Work request:
What is needed here is every entry, retyped exactly.

─── Information given

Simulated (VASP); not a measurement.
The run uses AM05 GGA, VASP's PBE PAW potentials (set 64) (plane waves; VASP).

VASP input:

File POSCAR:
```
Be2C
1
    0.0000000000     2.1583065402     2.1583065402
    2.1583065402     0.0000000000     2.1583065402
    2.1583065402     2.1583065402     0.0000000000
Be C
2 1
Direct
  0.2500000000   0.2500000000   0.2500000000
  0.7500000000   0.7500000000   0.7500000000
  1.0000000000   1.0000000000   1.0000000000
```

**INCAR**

──────

Answer section:
Simulated (VASP); not a measurement.
The run uses AM05 GGA, VASP's PBE PAW potentials (set 64) (plane waves; VASP).

VASP input:

File POSCAR:
```
Be2C
1
    0.0000000000     2.1583065402     2.1583065402
    2.1583065402     0.0000000000     2.1583065402
    2.1583065402     2.1583065402     0.0000000000
Be C
2 1
Direct
  0.2500000000   0.2500000000   0.2500000000
  0.7500000000   0.7500000000   0.7500000000
  1.0000000000   1.0000000000   1.0000000000
```

**INCAR**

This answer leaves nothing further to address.